__BRIEF__
Restate the data that follows exactly as it stands, beginning with the first line and ending with the line that contains "Results of the".

__INFORMATION PROVIDED__

● ● ● ● ●

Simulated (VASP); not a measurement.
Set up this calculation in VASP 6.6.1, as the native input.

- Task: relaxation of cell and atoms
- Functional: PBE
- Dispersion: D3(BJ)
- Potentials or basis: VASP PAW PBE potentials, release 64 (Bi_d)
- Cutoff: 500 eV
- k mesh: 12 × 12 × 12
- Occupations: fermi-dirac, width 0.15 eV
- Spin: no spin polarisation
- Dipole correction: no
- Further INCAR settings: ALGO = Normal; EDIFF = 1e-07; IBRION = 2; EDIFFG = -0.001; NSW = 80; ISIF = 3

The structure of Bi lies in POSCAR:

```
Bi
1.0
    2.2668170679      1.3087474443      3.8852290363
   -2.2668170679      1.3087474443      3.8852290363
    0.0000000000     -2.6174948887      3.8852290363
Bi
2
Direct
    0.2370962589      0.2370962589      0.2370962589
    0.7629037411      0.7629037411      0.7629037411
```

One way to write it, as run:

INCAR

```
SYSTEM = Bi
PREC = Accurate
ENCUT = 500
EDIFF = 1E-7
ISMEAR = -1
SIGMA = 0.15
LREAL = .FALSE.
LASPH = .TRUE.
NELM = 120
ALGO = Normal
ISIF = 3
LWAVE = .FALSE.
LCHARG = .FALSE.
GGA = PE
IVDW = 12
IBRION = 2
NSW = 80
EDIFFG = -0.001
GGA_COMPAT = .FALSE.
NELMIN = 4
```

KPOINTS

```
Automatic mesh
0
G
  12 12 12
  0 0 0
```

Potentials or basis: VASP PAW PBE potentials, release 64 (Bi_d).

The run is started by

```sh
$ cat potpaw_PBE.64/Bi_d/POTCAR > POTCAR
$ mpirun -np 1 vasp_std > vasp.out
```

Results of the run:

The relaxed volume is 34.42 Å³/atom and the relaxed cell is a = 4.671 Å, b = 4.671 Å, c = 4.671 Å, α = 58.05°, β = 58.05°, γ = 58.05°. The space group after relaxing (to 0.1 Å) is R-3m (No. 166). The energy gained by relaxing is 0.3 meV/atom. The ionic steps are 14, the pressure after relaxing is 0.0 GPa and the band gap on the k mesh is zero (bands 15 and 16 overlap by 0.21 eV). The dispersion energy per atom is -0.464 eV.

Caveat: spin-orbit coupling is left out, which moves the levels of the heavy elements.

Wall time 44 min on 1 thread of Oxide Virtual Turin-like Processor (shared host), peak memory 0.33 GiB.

● ● ● ● ●

__YOUR SOLUTION__
Simulated (VASP); not a measurement.
Set up this calculation in VASP 6.6.1, as the native input.

- Task: relaxation of cell and atoms
- Functional: PBE
- Dispersion: D3(BJ)
- Potentials or basis: VASP PAW PBE potentials, release 64 (Bi_d)
- Cutoff: 500 eV
- k mesh: 12 × 12 × 12
- Occupations: fermi-dirac, width 0.15 eV
- Spin: no spin polarisation
- Dipole correction: no
- Further INCAR settings: ALGO = Normal; EDIFF = 1e-07; IBRION = 2; EDIFFG = -0.001; NSW = 80; ISIF = 3

The structure of Bi lies in POSCAR:

```
Bi
1.0
    2.2668170679      1.3087474443      3.8852290363
   -2.2668170679      1.3087474443      3.8852290363
    0.0000000000     -2.6174948887      3.8852290363
Bi
2
Direct
    0.2370962589      0.2370962589      0.2370962589
    0.7629037411      0.7629037411      0.7629037411
```

One way to write it, as run:

INCAR

```
SYSTEM = Bi
PREC = Accurate
ENCUT = 500
EDIFF = 1E-7
ISMEAR = -1
SIGMA = 0.15
LREAL = .FALSE.
LASPH = .TRUE.
NELM = 120
ALGO = Normal
ISIF = 3
LWAVE = .FALSE.
LCHARG = .FALSE.
GGA = PE
IVDW = 12
IBRION = 2
NSW = 80
EDIFFG = -0.001
GGA_COMPAT = .FALSE.
NELMIN = 4
```

KPOINTS

```
Automatic mesh
0
G
  12 12 12
  0 0 0
```

Potentials or basis: VASP PAW PBE potentials, release 64 (Bi_d).

The run is started by

```sh
$ cat potpaw_PBE.64/Bi_d/POTCAR > POTCAR
$ mpirun -np 1 vasp_std > vasp.out
```

Results of the run:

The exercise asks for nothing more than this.